── Supplied information ──

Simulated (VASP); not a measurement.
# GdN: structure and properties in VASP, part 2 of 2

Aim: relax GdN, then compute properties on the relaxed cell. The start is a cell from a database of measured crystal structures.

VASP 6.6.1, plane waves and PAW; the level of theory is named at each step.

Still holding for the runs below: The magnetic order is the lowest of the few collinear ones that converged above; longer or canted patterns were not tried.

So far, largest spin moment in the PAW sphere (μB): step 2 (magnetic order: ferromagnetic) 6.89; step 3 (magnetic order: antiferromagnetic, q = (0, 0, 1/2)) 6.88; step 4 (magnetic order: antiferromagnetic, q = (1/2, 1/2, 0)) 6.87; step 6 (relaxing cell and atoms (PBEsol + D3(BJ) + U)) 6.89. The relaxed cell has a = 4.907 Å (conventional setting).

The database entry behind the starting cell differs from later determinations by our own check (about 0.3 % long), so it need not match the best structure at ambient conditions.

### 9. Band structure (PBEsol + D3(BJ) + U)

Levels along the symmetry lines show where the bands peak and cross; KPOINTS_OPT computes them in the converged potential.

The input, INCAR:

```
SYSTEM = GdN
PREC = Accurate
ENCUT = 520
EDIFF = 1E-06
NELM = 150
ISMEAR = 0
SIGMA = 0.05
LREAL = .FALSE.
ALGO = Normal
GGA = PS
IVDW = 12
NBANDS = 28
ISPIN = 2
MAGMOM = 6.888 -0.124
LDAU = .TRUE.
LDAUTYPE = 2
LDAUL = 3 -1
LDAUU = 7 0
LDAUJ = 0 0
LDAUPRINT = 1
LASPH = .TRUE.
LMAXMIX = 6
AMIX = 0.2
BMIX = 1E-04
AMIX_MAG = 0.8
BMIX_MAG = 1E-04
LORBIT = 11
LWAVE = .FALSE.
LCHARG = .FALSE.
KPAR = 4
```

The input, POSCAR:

───

**Assignment**
Send back an exact copy of only the lines from the line with "# GdN: structure" up to and including the line with "The database entry" in the data above.

**Answer area**
# GdN: structure and properties in VASP, part 2 of 2

Aim: relax GdN, then compute properties on the relaxed cell. The start is a cell from a database of measured crystal structures.

VASP 6.6.1, plane waves and PAW; the level of theory is named at each step.

Still holding for the runs below: The magnetic order is the lowest of the few collinear ones that converged above; longer or canted patterns were not tried.

So far, largest spin moment in the PAW sphere (μB): step 2 (magnetic order: ferromagnetic) 6.89; step 3 (magnetic order: antiferromagnetic, q = (0, 0, 1/2)) 6.88; step 4 (magnetic order: antiferromagnetic, q = (1/2, 1/2, 0)) 6.87; step 6 (relaxing cell and atoms (PBEsol + D3(BJ) + U)) 6.89. The relaxed cell has a = 4.907 Å (conventional setting).

The database entry behind the starting cell differs from later determinations by our own check (about 0.3 % long), so it need not match the best structure at ambient conditions.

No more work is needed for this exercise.